Required action: What do the lines say from the start of the entries through the one containing "Program: Ansatz 0.2.0"? Repeat them exactly.

-=-=-=-=-
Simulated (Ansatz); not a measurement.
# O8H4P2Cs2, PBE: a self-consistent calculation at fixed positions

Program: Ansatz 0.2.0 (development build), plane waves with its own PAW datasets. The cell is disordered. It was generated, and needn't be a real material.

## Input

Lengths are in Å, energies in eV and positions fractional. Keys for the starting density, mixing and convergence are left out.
-=-=-=-=-

Reply:
Simulated (Ansatz); not a measurement.
# O8H4P2Cs2, PBE: a self-consistent calculation at fixed positions

Program: Ansatz 0.2.0 (development build), plane waves with its own PAW datasets. The cell is disordered. It was generated, and needn't be a real material.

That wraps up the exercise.